§ **Action item**: The lines from the top of the records below through the one containing "## 1. The cell of the first run" are to be transcribed exactly, and nothing else is to be added.

§ **Supplied information**:
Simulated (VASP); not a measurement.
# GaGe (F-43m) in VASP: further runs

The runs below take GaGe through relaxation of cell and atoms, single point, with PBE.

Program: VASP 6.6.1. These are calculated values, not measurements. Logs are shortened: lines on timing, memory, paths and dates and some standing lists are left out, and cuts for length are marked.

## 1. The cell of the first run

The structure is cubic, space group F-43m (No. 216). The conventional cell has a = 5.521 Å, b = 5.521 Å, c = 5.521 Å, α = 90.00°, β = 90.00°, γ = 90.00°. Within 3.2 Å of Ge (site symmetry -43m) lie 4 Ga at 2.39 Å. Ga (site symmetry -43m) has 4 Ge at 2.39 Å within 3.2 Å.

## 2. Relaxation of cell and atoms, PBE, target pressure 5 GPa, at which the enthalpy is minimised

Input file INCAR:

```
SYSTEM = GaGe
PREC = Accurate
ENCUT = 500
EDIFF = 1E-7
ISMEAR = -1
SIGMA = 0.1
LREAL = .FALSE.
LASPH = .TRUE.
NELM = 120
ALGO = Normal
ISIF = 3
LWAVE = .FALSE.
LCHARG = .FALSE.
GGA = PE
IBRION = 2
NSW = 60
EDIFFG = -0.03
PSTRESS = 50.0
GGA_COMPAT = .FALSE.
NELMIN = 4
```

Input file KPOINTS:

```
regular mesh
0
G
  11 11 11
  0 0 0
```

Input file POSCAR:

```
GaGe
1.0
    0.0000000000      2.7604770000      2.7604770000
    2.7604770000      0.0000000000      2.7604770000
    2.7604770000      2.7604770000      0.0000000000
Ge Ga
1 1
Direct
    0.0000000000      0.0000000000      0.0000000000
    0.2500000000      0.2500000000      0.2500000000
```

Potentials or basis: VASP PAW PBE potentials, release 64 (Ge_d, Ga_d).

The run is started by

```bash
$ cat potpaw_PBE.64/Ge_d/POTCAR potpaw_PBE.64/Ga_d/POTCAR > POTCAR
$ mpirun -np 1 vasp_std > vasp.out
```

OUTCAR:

§ **Answer space**:
Simulated (VASP); not a measurement.
# GaGe (F-43m) in VASP: further runs

The runs below take GaGe through relaxation of cell and atoms, single point, with PBE.

Program: VASP 6.6.1. These are calculated values, not measurements. Logs are shortened: lines on timing, memory, paths and dates and some standing lists are left out, and cuts for length are marked.

## 1. The cell of the first run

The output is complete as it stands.